══════════════════════════════
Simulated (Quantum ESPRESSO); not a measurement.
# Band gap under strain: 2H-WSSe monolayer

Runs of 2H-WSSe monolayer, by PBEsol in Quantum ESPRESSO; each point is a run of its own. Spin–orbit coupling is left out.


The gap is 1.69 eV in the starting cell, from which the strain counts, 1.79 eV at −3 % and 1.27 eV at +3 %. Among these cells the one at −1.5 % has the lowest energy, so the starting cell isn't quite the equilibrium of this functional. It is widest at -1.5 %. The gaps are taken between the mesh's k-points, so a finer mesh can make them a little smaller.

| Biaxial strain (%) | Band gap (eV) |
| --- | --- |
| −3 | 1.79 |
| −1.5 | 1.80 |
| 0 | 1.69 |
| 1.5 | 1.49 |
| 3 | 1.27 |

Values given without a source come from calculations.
══════════════════════════════

▸ **Brief**
Each of the records is to be written out again without alteration.

▸ **Worked solution**
Simulated (Quantum ESPRESSO); not a measurement.
# Band gap under strain: 2H-WSSe monolayer

Runs of 2H-WSSe monolayer, by PBEsol in Quantum ESPRESSO; each point is a run of its own. Spin–orbit coupling is left out.


The gap is 1.69 eV in the starting cell, from which the strain counts, 1.79 eV at −3 % and 1.27 eV at +3 %. Among these cells the one at −1.5 % has the lowest energy, so the starting cell isn't quite the equilibrium of this functional. It is widest at -1.5 %. The gaps are taken between the mesh's k-points, so a finer mesh can make them a little smaller.

| Biaxial strain (%) | Band gap (eV) |
| --- | --- |
| −3 | 1.79 |
| −1.5 | 1.80 |
| 0 | 1.69 |
| 1.5 | 1.49 |
| 3 | 1.27 |

Values given without a source come from calculations.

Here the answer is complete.